**AVAILABLE DATA:**
--*--

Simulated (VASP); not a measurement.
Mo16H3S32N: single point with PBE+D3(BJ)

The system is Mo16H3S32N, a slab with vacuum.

--*--

**WORK REQUEST:**
Every line of the material must be duplicated exactly.

**TASK SOLUTION:**
Simulated (VASP); not a measurement.
Mo16H3S32N: single point with PBE+D3(BJ)

The system is Mo16H3S32N, a slab with vacuum.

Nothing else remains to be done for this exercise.